(Information Opens)

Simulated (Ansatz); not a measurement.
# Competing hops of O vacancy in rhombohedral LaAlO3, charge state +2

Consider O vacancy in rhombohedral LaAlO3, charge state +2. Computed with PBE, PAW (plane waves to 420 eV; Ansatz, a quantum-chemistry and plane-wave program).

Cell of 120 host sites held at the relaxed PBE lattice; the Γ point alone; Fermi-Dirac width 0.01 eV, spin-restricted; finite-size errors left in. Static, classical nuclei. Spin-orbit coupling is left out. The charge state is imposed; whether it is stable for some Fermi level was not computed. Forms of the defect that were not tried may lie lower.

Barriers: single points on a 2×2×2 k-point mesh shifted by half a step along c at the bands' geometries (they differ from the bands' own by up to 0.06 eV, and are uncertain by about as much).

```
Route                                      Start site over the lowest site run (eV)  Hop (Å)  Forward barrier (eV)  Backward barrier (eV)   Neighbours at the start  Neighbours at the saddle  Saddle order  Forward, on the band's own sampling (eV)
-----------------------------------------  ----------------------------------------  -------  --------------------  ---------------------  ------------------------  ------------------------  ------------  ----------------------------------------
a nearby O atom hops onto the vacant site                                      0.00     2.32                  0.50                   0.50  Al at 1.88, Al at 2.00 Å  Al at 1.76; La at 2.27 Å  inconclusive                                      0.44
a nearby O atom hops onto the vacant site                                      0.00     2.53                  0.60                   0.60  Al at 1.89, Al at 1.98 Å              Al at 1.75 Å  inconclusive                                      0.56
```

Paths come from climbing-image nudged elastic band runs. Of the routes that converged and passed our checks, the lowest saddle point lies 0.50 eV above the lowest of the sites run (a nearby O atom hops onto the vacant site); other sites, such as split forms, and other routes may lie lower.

(Information Closes)

Retype only this portion of the data above: the line containing "# Competing hops", the line containing "Cell of 120", and all lines between them, exactly.

* Reply:
# Competing hops of O vacancy in rhombohedral LaAlO3, charge state +2

Consider O vacancy in rhombohedral LaAlO3, charge state +2. Computed with PBE, PAW (plane waves to 420 eV; Ansatz, a quantum-chemistry and plane-wave program).

Cell of 120 host sites held at the relaxed PBE lattice; the Γ point alone; Fermi-Dirac width 0.01 eV, spin-restricted; finite-size errors left in. Static, classical nuclei. Spin-orbit coupling is left out. The charge state is imposed; whether it is stable for some Fermi level was not computed. Forms of the defect that were not tried may lie lower.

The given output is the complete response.